* **Source information**
^^^^^^^^

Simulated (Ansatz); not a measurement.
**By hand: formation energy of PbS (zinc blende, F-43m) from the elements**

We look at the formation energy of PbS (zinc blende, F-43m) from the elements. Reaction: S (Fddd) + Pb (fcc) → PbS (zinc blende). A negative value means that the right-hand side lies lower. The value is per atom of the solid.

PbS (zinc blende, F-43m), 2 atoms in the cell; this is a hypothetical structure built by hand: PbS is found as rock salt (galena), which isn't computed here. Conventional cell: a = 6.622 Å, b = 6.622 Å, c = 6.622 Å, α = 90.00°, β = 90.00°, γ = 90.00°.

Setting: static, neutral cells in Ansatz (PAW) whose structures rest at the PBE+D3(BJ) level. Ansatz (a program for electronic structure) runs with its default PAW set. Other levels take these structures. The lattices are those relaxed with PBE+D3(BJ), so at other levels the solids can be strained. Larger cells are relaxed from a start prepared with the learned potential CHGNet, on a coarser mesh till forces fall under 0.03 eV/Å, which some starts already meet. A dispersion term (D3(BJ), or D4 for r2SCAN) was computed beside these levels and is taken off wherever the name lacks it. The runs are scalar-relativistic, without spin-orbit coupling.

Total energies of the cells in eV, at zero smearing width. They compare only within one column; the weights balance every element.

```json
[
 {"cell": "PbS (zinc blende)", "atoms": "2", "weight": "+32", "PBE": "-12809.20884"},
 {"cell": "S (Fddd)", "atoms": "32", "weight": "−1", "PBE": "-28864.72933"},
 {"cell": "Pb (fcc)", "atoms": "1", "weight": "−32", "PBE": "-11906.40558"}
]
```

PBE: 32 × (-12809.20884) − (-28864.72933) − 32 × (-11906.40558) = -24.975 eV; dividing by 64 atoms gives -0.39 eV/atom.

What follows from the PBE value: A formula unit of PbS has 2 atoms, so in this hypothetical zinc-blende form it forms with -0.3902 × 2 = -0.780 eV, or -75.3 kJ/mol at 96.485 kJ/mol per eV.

^^^^^^^^

* **Work item**
The reply should hold only the lines from the first line of the listing above through the line with "PbS (zinc blende, F-43m), 2", each copied exactly.

* **Written solution**
Simulated (Ansatz); not a measurement.
**By hand: formation energy of PbS (zinc blende, F-43m) from the elements**

We look at the formation energy of PbS (zinc blende, F-43m) from the elements. Reaction: S (Fddd) + Pb (fcc) → PbS (zinc blende). A negative value means that the right-hand side lies lower. The value is per atom of the solid.

PbS (zinc blende, F-43m), 2 atoms in the cell; this is a hypothetical structure built by hand: PbS is found as rock salt (galena), which isn't computed here. Conventional cell: a = 6.622 Å, b = 6.622 Å, c = 6.622 Å, α = 90.00°, β = 90.00°, γ = 90.00°.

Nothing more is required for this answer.